Work order:
Leaving nothing out, print each line of the material exactly.

Given data:
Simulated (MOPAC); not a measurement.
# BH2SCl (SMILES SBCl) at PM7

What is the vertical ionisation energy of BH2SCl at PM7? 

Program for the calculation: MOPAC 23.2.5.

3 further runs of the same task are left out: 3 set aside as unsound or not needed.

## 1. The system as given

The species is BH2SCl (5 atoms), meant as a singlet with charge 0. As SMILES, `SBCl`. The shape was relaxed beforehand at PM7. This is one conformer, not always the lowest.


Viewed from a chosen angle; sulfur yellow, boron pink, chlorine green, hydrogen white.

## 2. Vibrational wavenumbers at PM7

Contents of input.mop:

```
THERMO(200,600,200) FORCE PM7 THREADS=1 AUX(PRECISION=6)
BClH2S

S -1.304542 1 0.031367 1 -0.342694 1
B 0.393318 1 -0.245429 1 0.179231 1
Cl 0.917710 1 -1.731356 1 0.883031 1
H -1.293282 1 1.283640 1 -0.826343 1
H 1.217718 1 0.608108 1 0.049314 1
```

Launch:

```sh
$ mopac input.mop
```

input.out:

Answer area:
Simulated (MOPAC); not a measurement.
# BH2SCl (SMILES SBCl) at PM7

What is the vertical ionisation energy of BH2SCl at PM7? 

Program for the calculation: MOPAC 23.2.5.

3 further runs of the same task are left out: 3 set aside as unsound or not needed.

## 1. The system as given

The species is BH2SCl (5 atoms), meant as a singlet with charge 0. As SMILES, `SBCl`. The shape was relaxed beforehand at PM7. This is one conformer, not always the lowest.


Viewed from a chosen angle; sulfur yellow, boron pink, chlorine green, hydrogen white.

## 2. Vibrational wavenumbers at PM7

Contents of input.mop:

```
THERMO(200,600,200) FORCE PM7 THREADS=1 AUX(PRECISION=6)
BClH2S

S -1.304542 1 0.031367 1 -0.342694 1
B 0.393318 1 -0.245429 1 0.179231 1
Cl 0.917710 1 -1.731356 1 0.883031 1
H -1.293282 1 1.283640 1 -0.826343 1
H 1.217718 1 0.608108 1 0.049314 1
```

Launch:

```sh
$ mopac input.mop
```

input.out:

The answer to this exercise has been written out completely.